> Work instruction
Would you restate all the entries exactly, leaving nothing out?

######

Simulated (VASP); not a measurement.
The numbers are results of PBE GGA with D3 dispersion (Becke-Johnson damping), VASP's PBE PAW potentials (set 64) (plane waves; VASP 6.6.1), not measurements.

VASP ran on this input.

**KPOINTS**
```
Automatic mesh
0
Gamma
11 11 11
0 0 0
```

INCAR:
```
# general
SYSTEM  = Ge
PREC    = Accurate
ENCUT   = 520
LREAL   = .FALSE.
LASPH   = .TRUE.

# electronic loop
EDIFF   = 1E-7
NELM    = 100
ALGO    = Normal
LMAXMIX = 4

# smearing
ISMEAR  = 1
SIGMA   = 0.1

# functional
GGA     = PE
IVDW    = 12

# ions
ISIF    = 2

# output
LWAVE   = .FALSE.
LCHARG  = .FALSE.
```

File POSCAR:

######

> Response box
Simulated (VASP); not a measurement.
The numbers are results of PBE GGA with D3 dispersion (Becke-Johnson damping), VASP's PBE PAW potentials (set 64) (plane waves; VASP 6.6.1), not measurements.

VASP ran on this input.

**KPOINTS**
```
Automatic mesh
0
Gamma
11 11 11
0 0 0
```

INCAR:
```
# general
SYSTEM  = Ge
PREC    = Accurate
ENCUT   = 520
LREAL   = .FALSE.
LASPH   = .TRUE.

# electronic loop
EDIFF   = 1E-7
NELM    = 100
ALGO    = Normal
LMAXMIX = 4

# smearing
ISMEAR  = 1
SIGMA   = 0.1

# functional
GGA     = PE
IVDW    = 12

# ions
ISIF    = 2

# output
LWAVE   = .FALSE.
LCHARG  = .FALSE.
```

File POSCAR:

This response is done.